__Work order__
Retype every entry precisely and keep each line whole.

:: Source data ::
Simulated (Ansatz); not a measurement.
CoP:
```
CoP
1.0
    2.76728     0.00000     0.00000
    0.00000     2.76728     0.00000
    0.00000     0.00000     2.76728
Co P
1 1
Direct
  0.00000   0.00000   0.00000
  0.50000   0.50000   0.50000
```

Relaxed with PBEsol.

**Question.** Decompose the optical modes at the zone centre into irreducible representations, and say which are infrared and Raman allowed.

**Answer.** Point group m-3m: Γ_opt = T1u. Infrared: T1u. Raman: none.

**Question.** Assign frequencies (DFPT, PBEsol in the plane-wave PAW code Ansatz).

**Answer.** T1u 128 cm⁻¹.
:::

__Exercise result__
Simulated (Ansatz); not a measurement.
CoP:
```
CoP
1.0
    2.76728     0.00000     0.00000
    0.00000     2.76728     0.00000
    0.00000     0.00000     2.76728
Co P
1 1
Direct
  0.00000   0.00000   0.00000
  0.50000   0.50000   0.50000
```

Relaxed with PBEsol.

**Question.** Decompose the optical modes at the zone centre into irreducible representations, and say which are infrared and Raman allowed.

**Answer.** Point group m-3m: Γ_opt = T1u. Infrared: T1u. Raman: none.

**Question.** Assign frequencies (DFPT, PBEsol in the plane-wave PAW code Ansatz).

**Answer.** T1u 128 cm⁻¹.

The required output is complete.